INFORMATION
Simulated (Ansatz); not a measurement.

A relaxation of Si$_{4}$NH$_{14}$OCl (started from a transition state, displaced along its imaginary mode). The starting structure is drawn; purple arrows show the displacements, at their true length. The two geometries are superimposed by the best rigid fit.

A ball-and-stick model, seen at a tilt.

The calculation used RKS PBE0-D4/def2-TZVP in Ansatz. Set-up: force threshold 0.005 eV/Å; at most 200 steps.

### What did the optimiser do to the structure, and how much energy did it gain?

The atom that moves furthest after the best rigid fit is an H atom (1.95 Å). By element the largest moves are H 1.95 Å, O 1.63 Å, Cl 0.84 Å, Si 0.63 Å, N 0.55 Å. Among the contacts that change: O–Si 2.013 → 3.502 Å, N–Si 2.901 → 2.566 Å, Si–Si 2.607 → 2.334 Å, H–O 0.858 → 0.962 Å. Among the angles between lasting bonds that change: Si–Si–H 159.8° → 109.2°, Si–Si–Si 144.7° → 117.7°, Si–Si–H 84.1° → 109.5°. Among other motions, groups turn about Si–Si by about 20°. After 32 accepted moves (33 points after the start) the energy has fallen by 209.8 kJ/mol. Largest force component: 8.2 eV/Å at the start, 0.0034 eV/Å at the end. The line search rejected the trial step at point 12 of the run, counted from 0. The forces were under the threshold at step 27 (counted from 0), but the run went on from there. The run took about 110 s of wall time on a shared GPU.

TASK ITEM
Please copy only the lines between the first line of the entries and the line with "### What did", keeping those two end lines as well, exactly as written.

RESPONSE
Simulated (Ansatz); not a measurement.

A relaxation of Si$_{4}$NH$_{14}$OCl (started from a transition state, displaced along its imaginary mode). The starting structure is drawn; purple arrows show the displacements, at their true length. The two geometries are superimposed by the best rigid fit.

A ball-and-stick model, seen at a tilt.

The calculation used RKS PBE0-D4/def2-TZVP in Ansatz. Set-up: force threshold 0.005 eV/Å; at most 200 steps.

### What did the optimiser do to the structure, and how much energy did it gain?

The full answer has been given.